##### Material supplied #####

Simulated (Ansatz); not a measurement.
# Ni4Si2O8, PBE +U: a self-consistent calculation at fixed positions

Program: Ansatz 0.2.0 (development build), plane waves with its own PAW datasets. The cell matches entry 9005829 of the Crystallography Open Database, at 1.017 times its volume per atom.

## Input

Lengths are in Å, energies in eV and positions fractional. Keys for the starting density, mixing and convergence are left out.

#####

▶ _Requirement_
Repeat all the records. Match each line exactly.

▶ _Exercise answer_
Simulated (Ansatz); not a measurement.
# Ni4Si2O8, PBE +U: a self-consistent calculation at fixed positions

Program: Ansatz 0.2.0 (development build), plane waves with its own PAW datasets. The cell matches entry 9005829 of the Crystallography Open Database, at 1.017 times its volume per atom.

## Input

Lengths are in Å, energies in eV and positions fractional. Keys for the starting density, mixing and convergence are left out.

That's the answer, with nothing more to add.